> [Data for analysis]:
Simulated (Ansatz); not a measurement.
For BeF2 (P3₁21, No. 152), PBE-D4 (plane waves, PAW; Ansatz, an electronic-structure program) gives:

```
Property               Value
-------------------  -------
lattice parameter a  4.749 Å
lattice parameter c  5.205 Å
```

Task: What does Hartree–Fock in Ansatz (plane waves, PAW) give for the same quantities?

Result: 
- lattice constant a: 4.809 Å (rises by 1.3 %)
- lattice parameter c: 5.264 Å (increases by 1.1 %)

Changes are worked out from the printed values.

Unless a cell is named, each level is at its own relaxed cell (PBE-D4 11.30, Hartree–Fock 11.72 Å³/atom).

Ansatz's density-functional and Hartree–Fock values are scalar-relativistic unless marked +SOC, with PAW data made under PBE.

> [Action item]: The records above are to be given again in full, exactly.

> [Task solution]:
Simulated (Ansatz); not a measurement.
For BeF2 (P3₁21, No. 152), PBE-D4 (plane waves, PAW; Ansatz, an electronic-structure program) gives:

```
Property               Value
-------------------  -------
lattice parameter a  4.749 Å
lattice parameter c  5.205 Å
```

Task: What does Hartree–Fock in Ansatz (plane waves, PAW) give for the same quantities?

Result: 
- lattice constant a: 4.809 Å (rises by 1.3 %)
- lattice parameter c: 5.264 Å (increases by 1.1 %)

Changes are worked out from the printed values.

Unless a cell is named, each level is at its own relaxed cell (PBE-D4 11.30, Hartree–Fock 11.72 Å³/atom).

Ansatz's density-functional and Hartree–Fock values are scalar-relativistic unless marked +SOC, with PAW data made under PBE.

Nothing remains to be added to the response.